----- Supplied material -----
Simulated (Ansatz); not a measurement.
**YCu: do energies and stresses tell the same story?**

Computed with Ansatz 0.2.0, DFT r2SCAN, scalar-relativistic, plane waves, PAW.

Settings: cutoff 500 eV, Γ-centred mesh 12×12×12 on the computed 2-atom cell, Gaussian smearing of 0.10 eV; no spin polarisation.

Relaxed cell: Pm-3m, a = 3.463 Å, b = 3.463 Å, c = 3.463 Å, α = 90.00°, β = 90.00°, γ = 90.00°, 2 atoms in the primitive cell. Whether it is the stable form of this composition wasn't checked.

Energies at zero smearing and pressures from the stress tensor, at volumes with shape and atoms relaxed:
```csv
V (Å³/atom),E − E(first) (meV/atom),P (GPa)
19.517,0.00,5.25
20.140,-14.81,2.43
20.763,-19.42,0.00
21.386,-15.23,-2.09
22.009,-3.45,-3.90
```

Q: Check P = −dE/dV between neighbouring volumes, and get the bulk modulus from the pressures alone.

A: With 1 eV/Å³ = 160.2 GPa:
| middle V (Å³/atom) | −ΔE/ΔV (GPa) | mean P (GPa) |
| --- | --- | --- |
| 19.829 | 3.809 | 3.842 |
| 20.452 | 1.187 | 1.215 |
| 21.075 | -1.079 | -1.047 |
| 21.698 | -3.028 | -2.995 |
-----

**Brief**
Can you write out the lines above, from the first one through the one containing "-1.079 | -1.047 |", exactly as they appear and nothing more?

**Exercise answer**
Simulated (Ansatz); not a measurement.
**YCu: do energies and stresses tell the same story?**

Computed with Ansatz 0.2.0, DFT r2SCAN, scalar-relativistic, plane waves, PAW.

Settings: cutoff 500 eV, Γ-centred mesh 12×12×12 on the computed 2-atom cell, Gaussian smearing of 0.10 eV; no spin polarisation.

Relaxed cell: Pm-3m, a = 3.463 Å, b = 3.463 Å, c = 3.463 Å, α = 90.00°, β = 90.00°, γ = 90.00°, 2 atoms in the primitive cell. Whether it is the stable form of this composition wasn't checked.

Energies at zero smearing and pressures from the stress tensor, at volumes with shape and atoms relaxed:
```csv
V (Å³/atom),E − E(first) (meV/atom),P (GPa)
19.517,0.00,5.25
20.140,-14.81,2.43
20.763,-19.42,0.00
21.386,-15.23,-2.09
22.009,-3.45,-3.90
```

Q: Check P = −dE/dV between neighbouring volumes, and get the bulk modulus from the pressures alone.

A: With 1 eV/Å³ = 160.2 GPa:
| middle V (Å³/atom) | −ΔE/ΔV (GPa) | mean P (GPa) |
| --- | --- | --- |
| 19.829 | 3.809 | 3.842 |
| 20.452 | 1.187 | 1.215 |
| 21.075 | -1.079 | -1.047 |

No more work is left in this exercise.